(Dataset records begins)
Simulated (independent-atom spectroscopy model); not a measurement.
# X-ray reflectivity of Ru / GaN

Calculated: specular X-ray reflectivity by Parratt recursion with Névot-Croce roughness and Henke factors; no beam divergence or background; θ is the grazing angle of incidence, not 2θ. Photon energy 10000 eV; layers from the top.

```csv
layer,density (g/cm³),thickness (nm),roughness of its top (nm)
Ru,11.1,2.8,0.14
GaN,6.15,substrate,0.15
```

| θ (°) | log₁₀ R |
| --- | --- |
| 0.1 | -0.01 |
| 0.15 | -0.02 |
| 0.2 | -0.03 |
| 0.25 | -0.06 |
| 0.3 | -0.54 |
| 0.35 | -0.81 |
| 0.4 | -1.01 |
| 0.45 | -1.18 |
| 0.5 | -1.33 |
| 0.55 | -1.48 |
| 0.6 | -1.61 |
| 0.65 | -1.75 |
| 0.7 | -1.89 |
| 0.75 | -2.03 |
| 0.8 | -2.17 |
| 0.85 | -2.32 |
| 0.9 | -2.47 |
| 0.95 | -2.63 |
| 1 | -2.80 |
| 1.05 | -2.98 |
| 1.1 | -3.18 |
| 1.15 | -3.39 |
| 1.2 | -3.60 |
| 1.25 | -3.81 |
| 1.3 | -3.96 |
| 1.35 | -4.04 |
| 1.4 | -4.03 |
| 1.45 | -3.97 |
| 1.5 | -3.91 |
(Dataset records ends)

◆ **Requirement**
Take the lines from the first line of the listing to the line containing "# X-ray reflectivity of Ru / GaN". Please print them exactly, ends included, with nothing else.

◆ **Answer box**
Simulated (independent-atom spectroscopy model); not a measurement.
# X-ray reflectivity of Ru / GaN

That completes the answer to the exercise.